### Work item
Retype all of the entries exactly as they appear.

*** Opening of Excerpted records ***

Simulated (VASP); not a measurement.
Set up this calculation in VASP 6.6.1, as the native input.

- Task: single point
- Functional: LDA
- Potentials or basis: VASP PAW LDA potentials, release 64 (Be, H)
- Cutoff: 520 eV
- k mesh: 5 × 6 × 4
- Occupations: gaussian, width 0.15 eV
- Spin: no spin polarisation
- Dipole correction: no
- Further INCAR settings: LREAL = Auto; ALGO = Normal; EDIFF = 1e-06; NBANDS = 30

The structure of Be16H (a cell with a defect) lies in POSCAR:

*** Close of Excerpted records ***

### Task output
Simulated (VASP); not a measurement.
Set up this calculation in VASP 6.6.1, as the native input.

- Task: single point
- Functional: LDA
- Potentials or basis: VASP PAW LDA potentials, release 64 (Be, H)
- Cutoff: 520 eV
- k mesh: 5 × 6 × 4
- Occupations: gaussian, width 0.15 eV
- Spin: no spin polarisation
- Dipole correction: no
- Further INCAR settings: LREAL = Auto; ALGO = Normal; EDIFF = 1e-06; NBANDS = 30

The structure of Be16H (a cell with a defect) lies in POSCAR:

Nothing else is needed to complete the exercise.